**Assignment:**
Below are the records; they must be reproduced verbatim.

============================================================

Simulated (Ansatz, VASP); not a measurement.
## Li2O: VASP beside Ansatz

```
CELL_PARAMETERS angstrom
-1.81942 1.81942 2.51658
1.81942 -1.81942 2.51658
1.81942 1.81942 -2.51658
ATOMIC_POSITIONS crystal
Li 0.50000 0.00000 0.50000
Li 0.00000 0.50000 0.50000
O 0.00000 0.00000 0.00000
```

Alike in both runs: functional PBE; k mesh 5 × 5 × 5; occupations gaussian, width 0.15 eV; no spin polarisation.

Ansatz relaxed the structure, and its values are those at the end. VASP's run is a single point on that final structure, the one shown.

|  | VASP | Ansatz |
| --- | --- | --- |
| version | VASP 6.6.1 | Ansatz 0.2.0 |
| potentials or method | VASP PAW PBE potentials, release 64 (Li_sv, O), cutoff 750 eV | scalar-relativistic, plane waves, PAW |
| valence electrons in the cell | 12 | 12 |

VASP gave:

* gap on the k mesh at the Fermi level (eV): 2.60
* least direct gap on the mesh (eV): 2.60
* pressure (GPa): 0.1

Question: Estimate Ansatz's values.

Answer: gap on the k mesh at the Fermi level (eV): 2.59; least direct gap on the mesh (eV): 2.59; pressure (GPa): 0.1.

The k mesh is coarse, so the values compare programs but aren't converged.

============================================================

**Exercise output:**
Simulated (Ansatz, VASP); not a measurement.
## Li2O: VASP beside Ansatz

```
CELL_PARAMETERS angstrom
-1.81942 1.81942 2.51658
1.81942 -1.81942 2.51658
1.81942 1.81942 -2.51658
ATOMIC_POSITIONS crystal
Li 0.50000 0.00000 0.50000
Li 0.00000 0.50000 0.50000
O 0.00000 0.00000 0.00000
```

Alike in both runs: functional PBE; k mesh 5 × 5 × 5; occupations gaussian, width 0.15 eV; no spin polarisation.

Ansatz relaxed the structure, and its values are those at the end. VASP's run is a single point on that final structure, the one shown.

|  | VASP | Ansatz |
| --- | --- | --- |
| version | VASP 6.6.1 | Ansatz 0.2.0 |
| potentials or method | VASP PAW PBE potentials, release 64 (Li_sv, O), cutoff 750 eV | scalar-relativistic, plane waves, PAW |
| valence electrons in the cell | 12 | 12 |

VASP gave:

* gap on the k mesh at the Fermi level (eV): 2.60
* least direct gap on the mesh (eV): 2.60
* pressure (GPa): 0.1

Question: Estimate Ansatz's values.

Answer: gap on the k mesh at the Fermi level (eV): 2.59; least direct gap on the mesh (eV): 2.59; pressure (GPa): 0.1.

The k mesh is coarse, so the values compare programs but aren't converged.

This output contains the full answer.